In the data below, the answer is the run of lines from the line containing "Problem. Propose a" through the line containing "The volume per", both included; print it exactly and nothing else.

#### SUPPLIED MATERIAL

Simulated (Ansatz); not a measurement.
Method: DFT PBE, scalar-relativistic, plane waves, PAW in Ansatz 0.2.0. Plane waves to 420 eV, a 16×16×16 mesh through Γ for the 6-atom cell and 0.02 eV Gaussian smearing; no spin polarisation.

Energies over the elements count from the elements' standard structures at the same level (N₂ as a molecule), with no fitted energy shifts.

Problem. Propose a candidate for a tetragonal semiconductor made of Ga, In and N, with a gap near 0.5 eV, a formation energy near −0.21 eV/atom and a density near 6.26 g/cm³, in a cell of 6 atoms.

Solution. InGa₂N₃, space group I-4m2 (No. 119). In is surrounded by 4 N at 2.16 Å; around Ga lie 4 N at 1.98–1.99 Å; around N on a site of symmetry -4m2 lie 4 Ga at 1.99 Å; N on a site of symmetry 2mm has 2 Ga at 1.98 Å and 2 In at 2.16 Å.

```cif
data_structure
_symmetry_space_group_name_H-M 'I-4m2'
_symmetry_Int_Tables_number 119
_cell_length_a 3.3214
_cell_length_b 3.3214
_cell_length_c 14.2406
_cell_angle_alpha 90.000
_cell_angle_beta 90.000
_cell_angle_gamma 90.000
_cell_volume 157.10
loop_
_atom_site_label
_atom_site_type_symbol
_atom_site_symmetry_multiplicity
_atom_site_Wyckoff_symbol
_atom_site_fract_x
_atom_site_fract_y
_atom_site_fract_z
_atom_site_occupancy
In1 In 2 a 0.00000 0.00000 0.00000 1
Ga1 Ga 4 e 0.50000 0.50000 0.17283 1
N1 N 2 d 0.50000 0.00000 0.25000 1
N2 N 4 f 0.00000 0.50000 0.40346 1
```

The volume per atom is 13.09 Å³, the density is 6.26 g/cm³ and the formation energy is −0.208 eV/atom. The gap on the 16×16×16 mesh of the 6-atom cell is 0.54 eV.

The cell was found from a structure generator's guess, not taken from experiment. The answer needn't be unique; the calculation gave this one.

########

EXERCISE SOLUTION:
Problem. Propose a candidate for a tetragonal semiconductor made of Ga, In and N, with a gap near 0.5 eV, a formation energy near −0.21 eV/atom and a density near 6.26 g/cm³, in a cell of 6 atoms.

Solution. InGa₂N₃, space group I-4m2 (No. 119). In is surrounded by 4 N at 2.16 Å; around Ga lie 4 N at 1.98–1.99 Å; around N on a site of symmetry -4m2 lie 4 Ga at 1.99 Å; N on a site of symmetry 2mm has 2 Ga at 1.98 Å and 2 In at 2.16 Å.

```cif
data_structure
_symmetry_space_group_name_H-M 'I-4m2'
_symmetry_Int_Tables_number 119
_cell_length_a 3.3214
_cell_length_b 3.3214
_cell_length_c 14.2406
_cell_angle_alpha 90.000
_cell_angle_beta 90.000
_cell_angle_gamma 90.000
_cell_volume 157.10
loop_
_atom_site_label
_atom_site_type_symbol
_atom_site_symmetry_multiplicity
_atom_site_Wyckoff_symbol
_atom_site_fract_x
_atom_site_fract_y
_atom_site_fract_z
_atom_site_occupancy
In1 In 2 a 0.00000 0.00000 0.00000 1
Ga1 Ga 4 e 0.50000 0.50000 0.17283 1
N1 N 2 d 0.50000 0.00000 0.25000 1
N2 N 4 f 0.00000 0.50000 0.40346 1
```

The volume per atom is 13.09 Å³, the density is 6.26 g/cm³ and the formation energy is −0.208 eV/atom. The gap on the 16×16×16 mesh of the 6-atom cell is 0.54 eV.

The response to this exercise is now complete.